### Data records
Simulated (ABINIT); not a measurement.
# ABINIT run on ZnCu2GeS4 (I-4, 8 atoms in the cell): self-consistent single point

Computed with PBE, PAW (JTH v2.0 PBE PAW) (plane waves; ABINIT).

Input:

### Requirement
Make an exact copy of every line in the data.

### Response
Simulated (ABINIT); not a measurement.
# ABINIT run on ZnCu2GeS4 (I-4, 8 atoms in the cell): self-consistent single point

Computed with PBE, PAW (JTH v2.0 PBE PAW) (plane waves; ABINIT).

Input:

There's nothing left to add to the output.